→ Action item: Reproduce the data in full, exactly as it appears.

*** Opening of Provided material ***

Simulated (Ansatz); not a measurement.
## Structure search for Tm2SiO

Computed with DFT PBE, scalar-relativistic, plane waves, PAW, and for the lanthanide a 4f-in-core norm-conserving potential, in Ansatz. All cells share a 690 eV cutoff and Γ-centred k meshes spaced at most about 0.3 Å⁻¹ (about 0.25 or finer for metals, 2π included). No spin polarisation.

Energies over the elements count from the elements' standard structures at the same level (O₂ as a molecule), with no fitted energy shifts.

*** Close of Provided material ***

→ Answer section:
Simulated (Ansatz); not a measurement.
## Structure search for Tm2SiO

Computed with DFT PBE, scalar-relativistic, plane waves, PAW, and for the lanthanide a 4f-in-core norm-conserving potential, in Ansatz. All cells share a 690 eV cutoff and Γ-centred k meshes spaced at most about 0.3 Å⁻¹ (about 0.25 or finer for metals, 2π included). No spin polarisation.

Energies over the elements count from the elements' standard structures at the same level (O₂ as a molecule), with no fitted energy shifts.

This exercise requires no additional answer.